DATA PROVIDED:
▬▬▬▬▬▬

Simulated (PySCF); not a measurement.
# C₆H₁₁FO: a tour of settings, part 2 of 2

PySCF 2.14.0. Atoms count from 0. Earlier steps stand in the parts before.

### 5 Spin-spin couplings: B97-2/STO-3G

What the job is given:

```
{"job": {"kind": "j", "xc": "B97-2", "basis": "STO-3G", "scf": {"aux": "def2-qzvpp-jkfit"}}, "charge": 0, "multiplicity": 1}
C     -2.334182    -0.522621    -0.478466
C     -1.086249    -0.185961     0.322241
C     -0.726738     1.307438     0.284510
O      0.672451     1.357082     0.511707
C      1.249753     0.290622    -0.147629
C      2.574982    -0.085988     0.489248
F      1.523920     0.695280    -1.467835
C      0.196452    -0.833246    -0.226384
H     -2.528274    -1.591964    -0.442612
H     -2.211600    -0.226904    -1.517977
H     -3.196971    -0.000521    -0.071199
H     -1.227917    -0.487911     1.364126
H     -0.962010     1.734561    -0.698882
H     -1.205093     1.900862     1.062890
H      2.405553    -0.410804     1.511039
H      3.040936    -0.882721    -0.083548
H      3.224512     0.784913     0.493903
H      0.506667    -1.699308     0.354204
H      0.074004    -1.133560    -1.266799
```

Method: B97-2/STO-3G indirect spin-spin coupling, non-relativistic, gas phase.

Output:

▬▬▬▬▬▬

Word for word, repeat the data from its first line through the line with "Method: B97-2/STO-3G indirect", including both of those lines and no others.

Simulated (PySCF); not a measurement.
# C₆H₁₁FO: a tour of settings, part 2 of 2

PySCF 2.14.0. Atoms count from 0. Earlier steps stand in the parts before.

### 5 Spin-spin couplings: B97-2/STO-3G

What the job is given:

```
{"job": {"kind": "j", "xc": "B97-2", "basis": "STO-3G", "scf": {"aux": "def2-qzvpp-jkfit"}}, "charge": 0, "multiplicity": 1}
C     -2.334182    -0.522621    -0.478466
C     -1.086249    -0.185961     0.322241
C     -0.726738     1.307438     0.284510
O      0.672451     1.357082     0.511707
C      1.249753     0.290622    -0.147629
C      2.574982    -0.085988     0.489248
F      1.523920     0.695280    -1.467835
C      0.196452    -0.833246    -0.226384
H     -2.528274    -1.591964    -0.442612
H     -2.211600    -0.226904    -1.517977
H     -3.196971    -0.000521    -0.071199
H     -1.227917    -0.487911     1.364126
H     -0.962010     1.734561    -0.698882
H     -1.205093     1.900862     1.062890
H      2.405553    -0.410804     1.511039
H      3.040936    -0.882721    -0.083548
H      3.224512     0.784913     0.493903
H      0.506667    -1.699308     0.354204
H      0.074004    -1.133560    -1.266799
```

Method: B97-2/STO-3G indirect spin-spin coupling, non-relativistic, gas phase.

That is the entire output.